Give back, word for word, the lines in the listing below from the one holding "before | after |" down to the one holding "0.00545 | 0.00503 |", both ends included.

◆ **PROVIDED RECORDS**:
********
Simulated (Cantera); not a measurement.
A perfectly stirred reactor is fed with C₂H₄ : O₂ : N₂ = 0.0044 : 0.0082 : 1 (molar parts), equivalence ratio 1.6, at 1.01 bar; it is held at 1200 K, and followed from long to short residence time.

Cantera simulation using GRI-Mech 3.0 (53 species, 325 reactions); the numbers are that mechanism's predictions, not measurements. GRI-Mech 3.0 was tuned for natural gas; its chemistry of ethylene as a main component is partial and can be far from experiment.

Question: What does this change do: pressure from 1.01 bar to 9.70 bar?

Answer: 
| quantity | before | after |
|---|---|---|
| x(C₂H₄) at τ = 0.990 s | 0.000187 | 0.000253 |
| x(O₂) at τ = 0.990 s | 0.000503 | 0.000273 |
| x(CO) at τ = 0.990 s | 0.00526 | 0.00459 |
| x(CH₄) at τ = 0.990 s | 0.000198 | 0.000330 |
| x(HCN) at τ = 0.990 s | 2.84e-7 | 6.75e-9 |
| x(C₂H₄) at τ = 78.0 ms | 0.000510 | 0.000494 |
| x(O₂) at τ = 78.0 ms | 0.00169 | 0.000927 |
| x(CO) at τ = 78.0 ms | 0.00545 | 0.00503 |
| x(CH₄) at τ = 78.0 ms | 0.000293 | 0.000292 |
********

◆ **WRITTEN REPLY**:
| quantity | before | after |
|---|---|---|
| x(C₂H₄) at τ = 0.990 s | 0.000187 | 0.000253 |
| x(O₂) at τ = 0.990 s | 0.000503 | 0.000273 |
| x(CO) at τ = 0.990 s | 0.00526 | 0.00459 |
| x(CH₄) at τ = 0.990 s | 0.000198 | 0.000330 |
| x(HCN) at τ = 0.990 s | 2.84e-7 | 6.75e-9 |
| x(C₂H₄) at τ = 78.0 ms | 0.000510 | 0.000494 |
| x(O₂) at τ = 78.0 ms | 0.00169 | 0.000927 |
| x(CO) at τ = 78.0 ms | 0.00545 | 0.00503 |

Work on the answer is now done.